________________________________________

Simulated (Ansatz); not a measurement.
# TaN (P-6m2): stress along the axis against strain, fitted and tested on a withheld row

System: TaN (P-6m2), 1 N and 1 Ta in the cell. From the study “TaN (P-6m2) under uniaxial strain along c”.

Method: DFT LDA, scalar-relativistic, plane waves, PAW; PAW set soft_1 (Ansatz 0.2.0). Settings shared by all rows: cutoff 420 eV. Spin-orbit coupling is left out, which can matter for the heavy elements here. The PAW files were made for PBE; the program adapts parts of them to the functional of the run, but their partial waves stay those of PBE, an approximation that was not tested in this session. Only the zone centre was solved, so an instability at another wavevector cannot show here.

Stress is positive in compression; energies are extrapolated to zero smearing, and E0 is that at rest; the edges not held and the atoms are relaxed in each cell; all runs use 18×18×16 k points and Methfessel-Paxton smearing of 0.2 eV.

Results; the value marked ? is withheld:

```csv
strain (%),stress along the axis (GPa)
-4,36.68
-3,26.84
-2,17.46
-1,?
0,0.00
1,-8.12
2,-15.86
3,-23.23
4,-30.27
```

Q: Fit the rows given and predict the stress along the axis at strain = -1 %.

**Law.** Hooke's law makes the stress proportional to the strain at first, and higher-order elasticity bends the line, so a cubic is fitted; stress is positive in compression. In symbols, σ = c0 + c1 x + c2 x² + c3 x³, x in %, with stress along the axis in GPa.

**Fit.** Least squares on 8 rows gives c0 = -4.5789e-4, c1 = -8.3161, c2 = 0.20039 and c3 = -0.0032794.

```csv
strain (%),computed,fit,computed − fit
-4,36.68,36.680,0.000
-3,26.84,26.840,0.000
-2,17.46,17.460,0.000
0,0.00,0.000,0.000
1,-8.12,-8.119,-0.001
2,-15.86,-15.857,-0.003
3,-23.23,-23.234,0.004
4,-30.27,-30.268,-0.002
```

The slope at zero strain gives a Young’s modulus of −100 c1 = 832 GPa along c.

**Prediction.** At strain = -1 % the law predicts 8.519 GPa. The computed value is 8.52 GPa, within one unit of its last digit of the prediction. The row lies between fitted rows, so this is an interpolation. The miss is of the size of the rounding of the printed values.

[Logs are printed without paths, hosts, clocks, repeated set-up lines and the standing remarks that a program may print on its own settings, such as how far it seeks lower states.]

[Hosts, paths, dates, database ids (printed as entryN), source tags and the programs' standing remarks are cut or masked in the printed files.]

________________________________________

**Exercise**
Leave out every line after the one with "Stress is positive in compression;". Reproduce the material above exactly from its first line through that line.

**Solution**
Simulated (Ansatz); not a measurement.
# TaN (P-6m2): stress along the axis against strain, fitted and tested on a withheld row

System: TaN (P-6m2), 1 N and 1 Ta in the cell. From the study “TaN (P-6m2) under uniaxial strain along c”.

Method: DFT LDA, scalar-relativistic, plane waves, PAW; PAW set soft_1 (Ansatz 0.2.0). Settings shared by all rows: cutoff 420 eV. Spin-orbit coupling is left out, which can matter for the heavy elements here. The PAW files were made for PBE; the program adapts parts of them to the functional of the run, but their partial waves stay those of PBE, an approximation that was not tested in this session. Only the zone centre was solved, so an instability at another wavevector cannot show here.

Stress is positive in compression; energies are extrapolated to zero smearing, and E0 is that at rest; the edges not held and the atoms are relaxed in each cell; all runs use 18×18×16 k points and Methfessel-Paxton smearing of 0.2 eV.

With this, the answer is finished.